+ + +

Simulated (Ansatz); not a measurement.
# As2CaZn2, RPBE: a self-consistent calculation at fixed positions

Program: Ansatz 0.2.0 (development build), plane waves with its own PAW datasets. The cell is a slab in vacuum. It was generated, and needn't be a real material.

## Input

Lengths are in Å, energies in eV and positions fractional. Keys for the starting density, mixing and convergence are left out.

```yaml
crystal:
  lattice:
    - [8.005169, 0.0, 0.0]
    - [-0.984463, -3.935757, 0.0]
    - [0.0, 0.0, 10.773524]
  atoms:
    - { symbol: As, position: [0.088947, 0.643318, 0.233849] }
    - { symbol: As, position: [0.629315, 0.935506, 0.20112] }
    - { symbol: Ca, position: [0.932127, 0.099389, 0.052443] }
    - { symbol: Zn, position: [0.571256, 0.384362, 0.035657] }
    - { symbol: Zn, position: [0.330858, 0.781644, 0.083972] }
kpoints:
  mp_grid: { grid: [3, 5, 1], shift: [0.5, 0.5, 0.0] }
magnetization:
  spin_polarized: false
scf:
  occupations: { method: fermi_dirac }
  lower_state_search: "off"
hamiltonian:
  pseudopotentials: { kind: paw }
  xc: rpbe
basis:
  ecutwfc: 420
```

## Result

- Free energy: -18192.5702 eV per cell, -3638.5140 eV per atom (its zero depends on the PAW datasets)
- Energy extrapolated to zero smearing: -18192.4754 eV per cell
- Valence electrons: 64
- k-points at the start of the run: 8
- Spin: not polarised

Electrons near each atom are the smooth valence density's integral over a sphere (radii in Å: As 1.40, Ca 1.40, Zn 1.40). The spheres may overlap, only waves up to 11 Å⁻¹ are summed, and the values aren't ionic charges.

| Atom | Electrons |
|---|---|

+ + +

— Brief —
Return only the lines from the beginning of the material up to and including the line with "Atom | Electrons |", exactly as written.

— Answer space —
Simulated (Ansatz); not a measurement.
# As2CaZn2, RPBE: a self-consistent calculation at fixed positions

Program: Ansatz 0.2.0 (development build), plane waves with its own PAW datasets. The cell is a slab in vacuum. It was generated, and needn't be a real material.

## Input

Lengths are in Å, energies in eV and positions fractional. Keys for the starting density, mixing and convergence are left out.

```yaml
crystal:
  lattice:
    - [8.005169, 0.0, 0.0]
    - [-0.984463, -3.935757, 0.0]
    - [0.0, 0.0, 10.773524]
  atoms:
    - { symbol: As, position: [0.088947, 0.643318, 0.233849] }
    - { symbol: As, position: [0.629315, 0.935506, 0.20112] }
    - { symbol: Ca, position: [0.932127, 0.099389, 0.052443] }
    - { symbol: Zn, position: [0.571256, 0.384362, 0.035657] }
    - { symbol: Zn, position: [0.330858, 0.781644, 0.083972] }
kpoints:
  mp_grid: { grid: [3, 5, 1], shift: [0.5, 0.5, 0.0] }
magnetization:
  spin_polarized: false
scf:
  occupations: { method: fermi_dirac }
  lower_state_search: "off"
hamiltonian:
  pseudopotentials: { kind: paw }
  xc: rpbe
basis:
  ecutwfc: 420
```

## Result

- Free energy: -18192.5702 eV per cell, -3638.5140 eV per atom (its zero depends on the PAW datasets)
- Energy extrapolated to zero smearing: -18192.4754 eV per cell
- Valence electrons: 64
- k-points at the start of the run: 8
- Spin: not polarised

Electrons near each atom are the smooth valence density's integral over a sphere (radii in Å: As 1.40, Ca 1.40, Zn 1.40). The spheres may overlap, only waves up to 11 Å⁻¹ are summed, and the values aren't ionic charges.

| Atom | Electrons |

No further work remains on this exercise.